Work order: Every line of the data must appear again in the answer, exactly as written.

*** Record excerpts Section Begins ***

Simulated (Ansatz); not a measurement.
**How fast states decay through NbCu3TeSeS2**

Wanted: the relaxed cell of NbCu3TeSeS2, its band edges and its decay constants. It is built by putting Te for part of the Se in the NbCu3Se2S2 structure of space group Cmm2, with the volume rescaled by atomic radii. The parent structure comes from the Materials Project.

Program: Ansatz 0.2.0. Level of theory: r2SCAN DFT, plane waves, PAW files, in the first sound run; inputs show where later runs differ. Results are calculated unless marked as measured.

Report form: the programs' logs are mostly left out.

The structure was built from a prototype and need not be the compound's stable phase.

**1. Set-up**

*** Record excerpts Section Ends ***

Expected answer:
Simulated (Ansatz); not a measurement.
**How fast states decay through NbCu3TeSeS2**

Wanted: the relaxed cell of NbCu3TeSeS2, its band edges and its decay constants. It is built by putting Te for part of the Se in the NbCu3Se2S2 structure of space group Cmm2, with the volume rescaled by atomic radii. The parent structure comes from the Materials Project.

Program: Ansatz 0.2.0. Level of theory: r2SCAN DFT, plane waves, PAW files, in the first sound run; inputs show where later runs differ. Results are calculated unless marked as measured.

Report form: the programs' logs are mostly left out.

The structure was built from a prototype and need not be the compound's stable phase.

**1. Set-up**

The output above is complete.